(Work item): Transcribe exactly the first line of the listing below and each line that follows it, ending with the line that contains "Program: ABINIT 10.8.3", and omit the remainder.

══════════

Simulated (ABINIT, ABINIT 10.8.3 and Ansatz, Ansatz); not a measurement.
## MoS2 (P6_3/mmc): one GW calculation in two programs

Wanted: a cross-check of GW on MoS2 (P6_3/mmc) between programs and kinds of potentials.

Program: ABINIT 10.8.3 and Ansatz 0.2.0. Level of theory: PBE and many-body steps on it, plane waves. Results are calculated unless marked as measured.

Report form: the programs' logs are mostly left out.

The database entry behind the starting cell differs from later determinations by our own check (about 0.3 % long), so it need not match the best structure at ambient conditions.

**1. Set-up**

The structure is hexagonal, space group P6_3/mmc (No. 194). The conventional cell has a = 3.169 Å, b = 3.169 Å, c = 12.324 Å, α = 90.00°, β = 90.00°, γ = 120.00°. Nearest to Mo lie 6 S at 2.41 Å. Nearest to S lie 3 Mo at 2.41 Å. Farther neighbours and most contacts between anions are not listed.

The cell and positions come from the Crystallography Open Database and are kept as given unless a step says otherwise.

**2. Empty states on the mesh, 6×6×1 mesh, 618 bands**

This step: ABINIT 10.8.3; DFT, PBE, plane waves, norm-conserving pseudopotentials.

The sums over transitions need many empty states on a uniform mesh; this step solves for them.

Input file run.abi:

══════════

(Problem solution):
Simulated (ABINIT, ABINIT 10.8.3 and Ansatz, Ansatz); not a measurement.
## MoS2 (P6_3/mmc): one GW calculation in two programs

Wanted: a cross-check of GW on MoS2 (P6_3/mmc) between programs and kinds of potentials.

Program: ABINIT 10.8.3 and Ansatz 0.2.0. Level of theory: PBE and many-body steps on it, plane waves. Results are calculated unless marked as measured.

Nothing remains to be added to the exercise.